+---+

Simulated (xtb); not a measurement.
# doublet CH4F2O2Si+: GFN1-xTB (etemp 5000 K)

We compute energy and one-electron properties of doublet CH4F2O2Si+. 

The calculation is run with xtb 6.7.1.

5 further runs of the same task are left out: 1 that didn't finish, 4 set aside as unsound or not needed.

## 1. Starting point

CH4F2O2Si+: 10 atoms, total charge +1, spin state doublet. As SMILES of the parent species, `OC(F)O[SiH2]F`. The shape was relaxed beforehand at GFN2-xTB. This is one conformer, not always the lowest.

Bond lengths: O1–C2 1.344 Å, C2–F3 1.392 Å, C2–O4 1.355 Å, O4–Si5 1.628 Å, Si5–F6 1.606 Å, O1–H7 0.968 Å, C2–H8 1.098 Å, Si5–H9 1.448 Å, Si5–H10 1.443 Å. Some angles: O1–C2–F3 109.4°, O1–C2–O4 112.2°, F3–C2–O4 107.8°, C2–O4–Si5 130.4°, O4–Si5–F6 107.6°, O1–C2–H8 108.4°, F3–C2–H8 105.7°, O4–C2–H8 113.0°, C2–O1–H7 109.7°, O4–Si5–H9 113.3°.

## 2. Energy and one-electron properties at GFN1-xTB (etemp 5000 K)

+---+

TASK ITEM: Above this task is a listing. Restate, word for word and with nothing added, the lines from the one with "We compute energy" through the one with "## 1. Starting point".

YOUR RESPONSE:
We compute energy and one-electron properties of doublet CH4F2O2Si+. 

The calculation is run with xtb 6.7.1.

5 further runs of the same task are left out: 1 that didn't finish, 4 set aside as unsound or not needed.

## 1. Starting point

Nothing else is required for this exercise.